_Source data:_
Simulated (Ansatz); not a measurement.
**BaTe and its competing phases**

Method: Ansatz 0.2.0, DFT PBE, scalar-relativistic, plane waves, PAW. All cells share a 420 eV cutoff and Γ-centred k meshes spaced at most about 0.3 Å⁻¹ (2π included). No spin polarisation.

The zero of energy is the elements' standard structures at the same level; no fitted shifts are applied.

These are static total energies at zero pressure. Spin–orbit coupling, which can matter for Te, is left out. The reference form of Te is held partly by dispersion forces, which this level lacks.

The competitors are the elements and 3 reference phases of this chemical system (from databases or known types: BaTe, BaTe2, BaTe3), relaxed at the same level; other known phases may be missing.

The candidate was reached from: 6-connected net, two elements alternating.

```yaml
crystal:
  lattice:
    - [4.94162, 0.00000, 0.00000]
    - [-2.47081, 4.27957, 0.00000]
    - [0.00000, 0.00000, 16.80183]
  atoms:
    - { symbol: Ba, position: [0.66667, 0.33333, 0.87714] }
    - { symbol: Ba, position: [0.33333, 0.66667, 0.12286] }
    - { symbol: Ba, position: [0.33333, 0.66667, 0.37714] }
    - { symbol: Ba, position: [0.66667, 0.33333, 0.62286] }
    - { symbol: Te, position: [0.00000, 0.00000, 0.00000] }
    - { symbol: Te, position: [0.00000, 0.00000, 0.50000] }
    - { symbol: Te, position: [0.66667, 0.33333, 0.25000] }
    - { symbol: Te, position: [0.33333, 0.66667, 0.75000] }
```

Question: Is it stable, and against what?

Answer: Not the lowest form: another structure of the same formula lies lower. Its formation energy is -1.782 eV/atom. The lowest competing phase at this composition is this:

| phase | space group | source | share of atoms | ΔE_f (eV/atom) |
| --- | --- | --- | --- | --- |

_Work item:_ Print every line of the records exactly. Omit nothing.

_Exercise solution:_
Simulated (Ansatz); not a measurement.
**BaTe and its competing phases**

Method: Ansatz 0.2.0, DFT PBE, scalar-relativistic, plane waves, PAW. All cells share a 420 eV cutoff and Γ-centred k meshes spaced at most about 0.3 Å⁻¹ (2π included). No spin polarisation.

The zero of energy is the elements' standard structures at the same level; no fitted shifts are applied.

These are static total energies at zero pressure. Spin–orbit coupling, which can matter for Te, is left out. The reference form of Te is held partly by dispersion forces, which this level lacks.

The competitors are the elements and 3 reference phases of this chemical system (from databases or known types: BaTe, BaTe2, BaTe3), relaxed at the same level; other known phases may be missing.

The candidate was reached from: 6-connected net, two elements alternating.

```yaml
crystal:
  lattice:
    - [4.94162, 0.00000, 0.00000]
    - [-2.47081, 4.27957, 0.00000]
    - [0.00000, 0.00000, 16.80183]
  atoms:
    - { symbol: Ba, position: [0.66667, 0.33333, 0.87714] }
    - { symbol: Ba, position: [0.33333, 0.66667, 0.12286] }
    - { symbol: Ba, position: [0.33333, 0.66667, 0.37714] }
    - { symbol: Ba, position: [0.66667, 0.33333, 0.62286] }
    - { symbol: Te, position: [0.00000, 0.00000, 0.00000] }
    - { symbol: Te, position: [0.00000, 0.00000, 0.50000] }
    - { symbol: Te, position: [0.66667, 0.33333, 0.25000] }
    - { symbol: Te, position: [0.33333, 0.66667, 0.75000] }
```

Question: Is it stable, and against what?

Answer: Not the lowest form: another structure of the same formula lies lower. Its formation energy is -1.782 eV/atom. The lowest competing phase at this composition is this:

| phase | space group | source | share of atoms | ΔE_f (eV/atom) |
| --- | --- | --- | --- | --- |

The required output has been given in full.